The listing below should be written out exactly; please include all of it.

* **DATA UNDER STUDY**
▬▬▬

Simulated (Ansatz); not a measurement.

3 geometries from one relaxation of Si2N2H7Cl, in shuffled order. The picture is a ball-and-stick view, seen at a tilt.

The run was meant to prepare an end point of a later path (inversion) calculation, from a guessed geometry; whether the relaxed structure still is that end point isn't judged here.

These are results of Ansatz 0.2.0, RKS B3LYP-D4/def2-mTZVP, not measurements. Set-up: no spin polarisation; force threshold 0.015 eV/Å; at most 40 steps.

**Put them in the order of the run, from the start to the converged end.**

▬▬▬

* **SOLUTION**
Simulated (Ansatz); not a measurement.

3 geometries from one relaxation of Si2N2H7Cl, in shuffled order. The picture is a ball-and-stick view, seen at a tilt.

The run was meant to prepare an end point of a later path (inversion) calculation, from a guessed geometry; whether the relaxed structure still is that end point isn't judged here.

These are results of Ansatz 0.2.0, RKS B3LYP-D4/def2-mTZVP, not measurements. Set-up: no spin polarisation; force threshold 0.015 eV/Å; at most 40 steps.

**Put them in the order of the run, from the start to the converged end.**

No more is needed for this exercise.